Please repeat the lines below exactly. Begin with the line containing "- Energy extrapolated" and go on through the line containing "- k-points at the start of the run: 172".

__LISTED RECORDS__
───

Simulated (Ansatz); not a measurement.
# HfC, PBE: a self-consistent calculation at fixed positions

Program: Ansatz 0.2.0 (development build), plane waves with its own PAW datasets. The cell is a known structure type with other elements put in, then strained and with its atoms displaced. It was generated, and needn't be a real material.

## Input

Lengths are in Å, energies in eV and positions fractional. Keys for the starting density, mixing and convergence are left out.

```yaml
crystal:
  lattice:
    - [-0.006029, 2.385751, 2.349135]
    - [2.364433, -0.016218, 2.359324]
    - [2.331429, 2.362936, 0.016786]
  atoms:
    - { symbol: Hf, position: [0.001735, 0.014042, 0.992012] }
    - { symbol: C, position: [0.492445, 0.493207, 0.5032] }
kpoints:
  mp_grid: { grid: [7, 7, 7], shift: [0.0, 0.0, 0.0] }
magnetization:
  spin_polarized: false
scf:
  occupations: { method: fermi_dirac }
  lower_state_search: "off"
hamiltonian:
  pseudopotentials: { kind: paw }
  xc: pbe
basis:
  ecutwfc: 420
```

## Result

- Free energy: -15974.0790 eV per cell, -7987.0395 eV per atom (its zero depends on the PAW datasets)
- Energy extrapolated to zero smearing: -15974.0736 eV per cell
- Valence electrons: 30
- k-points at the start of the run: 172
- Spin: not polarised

───

__EXERCISE RESULT__
- Energy extrapolated to zero smearing: -15974.0736 eV per cell
- Valence electrons: 30
- k-points at the start of the run: 172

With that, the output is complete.